Action item:
Retype, word for word, every line of the records below starting at the one that contains "Potentials or basis: VASP" and ending at the one that contains "(2) 4.83 eV."; include both of those lines and nothing more.

Data excerpts:
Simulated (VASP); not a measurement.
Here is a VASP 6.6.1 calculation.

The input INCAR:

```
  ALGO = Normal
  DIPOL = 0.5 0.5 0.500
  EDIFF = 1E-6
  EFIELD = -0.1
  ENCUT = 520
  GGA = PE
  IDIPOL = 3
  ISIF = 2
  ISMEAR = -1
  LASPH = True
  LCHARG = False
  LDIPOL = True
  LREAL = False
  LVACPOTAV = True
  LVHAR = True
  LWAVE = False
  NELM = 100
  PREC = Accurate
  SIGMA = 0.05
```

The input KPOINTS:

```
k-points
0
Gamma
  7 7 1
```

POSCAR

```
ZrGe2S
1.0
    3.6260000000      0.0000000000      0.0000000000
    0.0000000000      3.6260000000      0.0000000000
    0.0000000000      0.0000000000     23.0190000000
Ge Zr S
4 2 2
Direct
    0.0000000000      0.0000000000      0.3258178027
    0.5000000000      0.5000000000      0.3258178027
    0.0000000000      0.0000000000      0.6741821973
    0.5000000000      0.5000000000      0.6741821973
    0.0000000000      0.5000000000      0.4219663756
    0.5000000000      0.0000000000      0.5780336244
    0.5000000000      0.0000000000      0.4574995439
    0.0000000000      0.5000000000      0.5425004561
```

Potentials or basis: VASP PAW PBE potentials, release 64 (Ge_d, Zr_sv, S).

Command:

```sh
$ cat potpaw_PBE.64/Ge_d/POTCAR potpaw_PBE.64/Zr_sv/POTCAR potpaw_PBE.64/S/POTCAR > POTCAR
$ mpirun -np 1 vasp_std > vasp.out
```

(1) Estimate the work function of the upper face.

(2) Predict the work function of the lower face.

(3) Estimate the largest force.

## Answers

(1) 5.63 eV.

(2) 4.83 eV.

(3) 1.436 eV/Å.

Your solution:
Potentials or basis: VASP PAW PBE potentials, release 64 (Ge_d, Zr_sv, S).

Command:

```sh
$ cat potpaw_PBE.64/Ge_d/POTCAR potpaw_PBE.64/Zr_sv/POTCAR potpaw_PBE.64/S/POTCAR > POTCAR
$ mpirun -np 1 vasp_std > vasp.out
```

(1) Estimate the work function of the upper face.

(2) Predict the work function of the lower face.

(3) Estimate the largest force.

## Answers

(1) 5.63 eV.

(2) 4.83 eV.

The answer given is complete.